Content starts

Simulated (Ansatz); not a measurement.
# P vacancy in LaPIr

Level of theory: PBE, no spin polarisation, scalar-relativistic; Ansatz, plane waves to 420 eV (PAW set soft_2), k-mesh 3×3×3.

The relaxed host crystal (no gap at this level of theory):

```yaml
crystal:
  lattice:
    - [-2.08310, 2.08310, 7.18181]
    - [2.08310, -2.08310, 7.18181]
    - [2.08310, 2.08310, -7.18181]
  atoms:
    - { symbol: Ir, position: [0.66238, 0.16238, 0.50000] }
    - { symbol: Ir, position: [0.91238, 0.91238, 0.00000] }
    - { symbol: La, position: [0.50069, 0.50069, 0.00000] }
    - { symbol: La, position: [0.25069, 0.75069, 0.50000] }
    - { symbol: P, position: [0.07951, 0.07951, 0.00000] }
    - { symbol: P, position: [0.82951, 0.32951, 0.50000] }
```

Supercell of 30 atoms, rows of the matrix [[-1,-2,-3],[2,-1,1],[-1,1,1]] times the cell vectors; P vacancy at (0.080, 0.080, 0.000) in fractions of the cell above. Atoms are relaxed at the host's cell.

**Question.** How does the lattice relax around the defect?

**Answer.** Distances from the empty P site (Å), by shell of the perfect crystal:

Content ends

= ASSIGNMENT =
Take exactly the lines from the one containing "Supercell of 30" through the one containing "around the defect?" in the data above, and output them with nothing added.

= ANSWER SECTION =
Supercell of 30 atoms, rows of the matrix [[-1,-2,-3],[2,-1,1],[-1,1,1]] times the cell vectors; P vacancy at (0.080, 0.080, 0.000) in fractions of the cell above. Atoms are relaxed at the host's cell.

**Question.** How does the lattice relax around the defect?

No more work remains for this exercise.